ACTION ITEM
The records follow. Print, word for word, the first line through the "Input: 1 mol Fe2O3, 0.76 mol SO2, 49 mol N2." line.

LISTED RECORDS
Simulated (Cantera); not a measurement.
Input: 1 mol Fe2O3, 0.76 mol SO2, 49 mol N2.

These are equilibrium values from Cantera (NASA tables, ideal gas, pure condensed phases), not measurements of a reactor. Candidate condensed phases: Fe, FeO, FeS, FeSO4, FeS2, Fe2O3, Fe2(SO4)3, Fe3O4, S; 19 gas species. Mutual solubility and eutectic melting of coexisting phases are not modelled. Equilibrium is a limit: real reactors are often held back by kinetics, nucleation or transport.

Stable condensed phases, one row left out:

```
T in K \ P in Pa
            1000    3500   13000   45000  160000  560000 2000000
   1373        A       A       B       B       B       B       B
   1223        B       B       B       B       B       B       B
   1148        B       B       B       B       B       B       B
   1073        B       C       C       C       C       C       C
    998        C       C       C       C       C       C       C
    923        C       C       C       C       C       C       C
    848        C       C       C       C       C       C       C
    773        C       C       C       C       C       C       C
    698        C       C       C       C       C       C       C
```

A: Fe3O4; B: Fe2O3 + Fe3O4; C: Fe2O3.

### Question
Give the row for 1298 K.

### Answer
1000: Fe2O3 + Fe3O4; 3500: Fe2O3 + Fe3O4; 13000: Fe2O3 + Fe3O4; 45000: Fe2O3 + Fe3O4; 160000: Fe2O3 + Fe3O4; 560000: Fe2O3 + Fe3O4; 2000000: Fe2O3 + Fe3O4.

WRITTEN ANSWER
Simulated (Cantera); not a measurement.
Input: 1 mol Fe2O3, 0.76 mol SO2, 49 mol N2.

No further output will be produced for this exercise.